ACTIVITY >> Transcribe the records below exactly as written, from the opening line through the line that contains "GFN2-xTB (run 1)**".

INFORMATION SUPPLIED START

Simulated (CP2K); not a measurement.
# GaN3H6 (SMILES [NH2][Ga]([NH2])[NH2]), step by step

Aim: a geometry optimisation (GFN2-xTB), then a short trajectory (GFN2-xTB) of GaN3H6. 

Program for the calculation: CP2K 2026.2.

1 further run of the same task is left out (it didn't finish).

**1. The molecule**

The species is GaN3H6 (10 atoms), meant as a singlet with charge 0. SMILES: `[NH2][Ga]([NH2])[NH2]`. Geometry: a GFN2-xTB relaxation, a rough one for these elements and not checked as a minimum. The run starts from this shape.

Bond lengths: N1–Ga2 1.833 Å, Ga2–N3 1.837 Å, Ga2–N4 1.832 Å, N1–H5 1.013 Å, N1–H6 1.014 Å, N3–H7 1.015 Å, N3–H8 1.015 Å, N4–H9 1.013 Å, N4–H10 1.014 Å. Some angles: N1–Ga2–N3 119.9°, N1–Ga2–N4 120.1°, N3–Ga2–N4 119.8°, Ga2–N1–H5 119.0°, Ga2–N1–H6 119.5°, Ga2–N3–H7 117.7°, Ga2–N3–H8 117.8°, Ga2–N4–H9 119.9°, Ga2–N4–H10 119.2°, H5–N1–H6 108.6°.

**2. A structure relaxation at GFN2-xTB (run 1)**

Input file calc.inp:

INFORMATION SUPPLIED END

ANSWER BOX >>
Simulated (CP2K); not a measurement.
# GaN3H6 (SMILES [NH2][Ga]([NH2])[NH2]), step by step

Aim: a geometry optimisation (GFN2-xTB), then a short trajectory (GFN2-xTB) of GaN3H6. 

Program for the calculation: CP2K 2026.2.

1 further run of the same task is left out (it didn't finish).

**1. The molecule**

The species is GaN3H6 (10 atoms), meant as a singlet with charge 0. SMILES: `[NH2][Ga]([NH2])[NH2]`. Geometry: a GFN2-xTB relaxation, a rough one for these elements and not checked as a minimum. The run starts from this shape.

Bond lengths: N1–Ga2 1.833 Å, Ga2–N3 1.837 Å, Ga2–N4 1.832 Å, N1–H5 1.013 Å, N1–H6 1.014 Å, N3–H7 1.015 Å, N3–H8 1.015 Å, N4–H9 1.013 Å, N4–H10 1.014 Å. Some angles: N1–Ga2–N3 119.9°, N1–Ga2–N4 120.1°, N3–Ga2–N4 119.8°, Ga2–N1–H5 119.0°, Ga2–N1–H6 119.5°, Ga2–N3–H7 117.7°, Ga2–N3–H8 117.8°, Ga2–N4–H9 119.9°, Ga2–N4–H10 119.2°, H5–N1–H6 108.6°.

**2. A structure relaxation at GFN2-xTB (run 1)**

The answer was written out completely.